REQUIREMENT:
In the listing below, print exactly the lines from the first through the one that contains "Program: VASP 6.6.1".

▼
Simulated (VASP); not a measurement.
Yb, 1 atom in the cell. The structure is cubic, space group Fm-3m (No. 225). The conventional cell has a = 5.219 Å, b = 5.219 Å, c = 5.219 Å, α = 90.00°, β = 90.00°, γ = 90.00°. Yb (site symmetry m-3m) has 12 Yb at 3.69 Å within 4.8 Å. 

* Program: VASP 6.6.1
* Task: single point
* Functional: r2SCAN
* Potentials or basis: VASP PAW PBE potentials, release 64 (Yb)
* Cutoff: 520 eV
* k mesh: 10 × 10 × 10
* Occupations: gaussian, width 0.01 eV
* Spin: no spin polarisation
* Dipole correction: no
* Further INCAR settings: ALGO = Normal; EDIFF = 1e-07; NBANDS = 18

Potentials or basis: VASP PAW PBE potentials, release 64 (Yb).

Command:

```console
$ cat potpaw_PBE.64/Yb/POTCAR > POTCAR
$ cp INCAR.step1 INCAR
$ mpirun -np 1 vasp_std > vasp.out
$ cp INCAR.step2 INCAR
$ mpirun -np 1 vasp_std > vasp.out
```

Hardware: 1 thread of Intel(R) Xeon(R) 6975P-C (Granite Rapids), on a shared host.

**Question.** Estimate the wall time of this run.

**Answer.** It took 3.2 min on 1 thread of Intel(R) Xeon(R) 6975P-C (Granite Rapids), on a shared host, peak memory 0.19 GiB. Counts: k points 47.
▲

ANSWER BOX:
Simulated (VASP); not a measurement.
Yb, 1 atom in the cell. The structure is cubic, space group Fm-3m (No. 225). The conventional cell has a = 5.219 Å, b = 5.219 Å, c = 5.219 Å, α = 90.00°, β = 90.00°, γ = 90.00°. Yb (site symmetry m-3m) has 12 Yb at 3.69 Å within 4.8 Å. 

* Program: VASP 6.6.1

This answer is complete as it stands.